╔══

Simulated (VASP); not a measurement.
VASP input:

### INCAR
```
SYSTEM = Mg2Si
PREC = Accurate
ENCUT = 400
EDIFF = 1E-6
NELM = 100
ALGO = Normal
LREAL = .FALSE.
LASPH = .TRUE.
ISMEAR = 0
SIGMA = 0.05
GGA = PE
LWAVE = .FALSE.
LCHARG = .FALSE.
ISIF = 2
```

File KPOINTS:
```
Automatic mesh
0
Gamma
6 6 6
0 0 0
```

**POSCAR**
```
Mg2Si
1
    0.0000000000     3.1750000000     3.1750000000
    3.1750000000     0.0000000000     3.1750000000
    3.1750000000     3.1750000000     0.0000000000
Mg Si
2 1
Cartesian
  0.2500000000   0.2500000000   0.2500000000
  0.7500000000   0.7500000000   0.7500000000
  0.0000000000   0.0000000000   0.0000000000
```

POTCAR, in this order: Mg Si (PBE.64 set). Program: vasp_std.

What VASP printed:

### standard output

╚══

§ **WORK REQUEST**
Leave out every line after the one with "POTCAR, in this". Reproduce the material above exactly from its first line through that line.

§ **ANSWER BOX**
Simulated (VASP); not a measurement.
VASP input:

### INCAR
```
SYSTEM = Mg2Si
PREC = Accurate
ENCUT = 400
EDIFF = 1E-6
NELM = 100
ALGO = Normal
LREAL = .FALSE.
LASPH = .TRUE.
ISMEAR = 0
SIGMA = 0.05
GGA = PE
LWAVE = .FALSE.
LCHARG = .FALSE.
ISIF = 2
```

File KPOINTS:
```
Automatic mesh
0
Gamma
6 6 6
0 0 0
```

**POSCAR**
```
Mg2Si
1
    0.0000000000     3.1750000000     3.1750000000
    3.1750000000     0.0000000000     3.1750000000
    3.1750000000     3.1750000000     0.0000000000
Mg Si
2 1
Cartesian
  0.2500000000   0.2500000000   0.2500000000
  0.7500000000   0.7500000000   0.7500000000
  0.0000000000   0.0000000000   0.0000000000
```

POTCAR, in this order: Mg Si (PBE.64 set). Program: vasp_std.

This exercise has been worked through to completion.